Work order: Instruction for the entries that follow: retype exactly the lines from the line with "# BaMg2AsP (built" to the line with "System: BaMg2AsP (built", both included, and omit all others.

Supplied material:
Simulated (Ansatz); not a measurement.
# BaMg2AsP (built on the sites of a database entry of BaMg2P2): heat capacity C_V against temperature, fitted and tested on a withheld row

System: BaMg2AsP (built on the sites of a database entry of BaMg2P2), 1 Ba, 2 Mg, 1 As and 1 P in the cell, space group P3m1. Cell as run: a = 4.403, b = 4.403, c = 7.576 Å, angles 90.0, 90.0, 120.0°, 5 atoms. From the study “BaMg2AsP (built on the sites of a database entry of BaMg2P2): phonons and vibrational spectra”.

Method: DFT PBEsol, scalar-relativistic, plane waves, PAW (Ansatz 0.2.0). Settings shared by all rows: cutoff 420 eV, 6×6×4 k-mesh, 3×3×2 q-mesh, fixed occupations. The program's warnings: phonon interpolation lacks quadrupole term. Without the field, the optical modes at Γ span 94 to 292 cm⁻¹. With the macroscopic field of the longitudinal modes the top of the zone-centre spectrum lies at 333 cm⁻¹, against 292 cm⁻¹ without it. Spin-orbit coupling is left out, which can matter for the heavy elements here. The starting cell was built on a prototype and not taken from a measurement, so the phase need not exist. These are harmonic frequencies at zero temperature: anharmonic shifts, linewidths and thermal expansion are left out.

Response area:
# BaMg2AsP (built on the sites of a database entry of BaMg2P2): heat capacity C_V against temperature, fitted and tested on a withheld row

System: BaMg2AsP (built on the sites of a database entry of BaMg2P2), 1 Ba, 2 Mg, 1 As and 1 P in the cell, space group P3m1. Cell as run: a = 4.403, b = 4.403, c = 7.576 Å, angles 90.0, 90.0, 120.0°, 5 atoms. From the study “BaMg2AsP (built on the sites of a database entry of BaMg2P2): phonons and vibrational spectra”.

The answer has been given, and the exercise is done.